▶ [Work item]
Search the listing below for the line containing "# Molecular dynamics". From there through the line containing "It starts from", transcribe every line exactly, both ends included.

Segment Start: Entries shown

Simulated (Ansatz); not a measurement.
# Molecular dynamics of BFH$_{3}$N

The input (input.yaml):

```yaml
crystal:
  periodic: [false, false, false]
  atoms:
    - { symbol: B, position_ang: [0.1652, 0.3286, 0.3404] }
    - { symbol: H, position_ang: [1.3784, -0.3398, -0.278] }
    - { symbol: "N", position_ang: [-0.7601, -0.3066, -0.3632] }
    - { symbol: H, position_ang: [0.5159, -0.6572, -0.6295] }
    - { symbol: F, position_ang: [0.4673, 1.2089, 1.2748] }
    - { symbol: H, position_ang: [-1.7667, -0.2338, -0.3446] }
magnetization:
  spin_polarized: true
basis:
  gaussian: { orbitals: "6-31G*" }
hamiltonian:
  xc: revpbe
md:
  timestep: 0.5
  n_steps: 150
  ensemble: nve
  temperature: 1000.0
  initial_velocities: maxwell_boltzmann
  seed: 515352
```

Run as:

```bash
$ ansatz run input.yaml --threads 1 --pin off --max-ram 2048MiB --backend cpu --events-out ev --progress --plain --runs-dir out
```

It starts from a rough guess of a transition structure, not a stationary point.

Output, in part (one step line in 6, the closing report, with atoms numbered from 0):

Segment End: Entries shown

▶ [Task answer]
# Molecular dynamics of BFH$_{3}$N

The input (input.yaml):

```yaml
crystal:
  periodic: [false, false, false]
  atoms:
    - { symbol: B, position_ang: [0.1652, 0.3286, 0.3404] }
    - { symbol: H, position_ang: [1.3784, -0.3398, -0.278] }
    - { symbol: "N", position_ang: [-0.7601, -0.3066, -0.3632] }
    - { symbol: H, position_ang: [0.5159, -0.6572, -0.6295] }
    - { symbol: F, position_ang: [0.4673, 1.2089, 1.2748] }
    - { symbol: H, position_ang: [-1.7667, -0.2338, -0.3446] }
magnetization:
  spin_polarized: true
basis:
  gaussian: { orbitals: "6-31G*" }
hamiltonian:
  xc: revpbe
md:
  timestep: 0.5
  n_steps: 150
  ensemble: nve
  temperature: 1000.0
  initial_velocities: maxwell_boltzmann
  seed: 515352
```

Run as:

```bash
$ ansatz run input.yaml --threads 1 --pin off --max-ram 2048MiB --backend cpu --events-out ev --progress --plain --runs-dir out
```

It starts from a rough guess of a transition structure, not a stationary point.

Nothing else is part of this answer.